## Input data
....

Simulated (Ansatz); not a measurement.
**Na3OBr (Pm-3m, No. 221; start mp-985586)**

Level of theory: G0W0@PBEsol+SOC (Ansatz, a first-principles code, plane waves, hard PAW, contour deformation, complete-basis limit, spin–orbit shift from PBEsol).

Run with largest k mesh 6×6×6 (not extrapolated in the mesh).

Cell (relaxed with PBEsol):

....

## Work item
The response should consist of all the entries, set down exactly.

## Solution
Simulated (Ansatz); not a measurement.
**Na3OBr (Pm-3m, No. 221; start mp-985586)**

Level of theory: G0W0@PBEsol+SOC (Ansatz, a first-principles code, plane waves, hard PAW, contour deformation, complete-basis limit, spin–orbit shift from PBEsol).

Run with largest k mesh 6×6×6 (not extrapolated in the mesh).

Cell (relaxed with PBEsol):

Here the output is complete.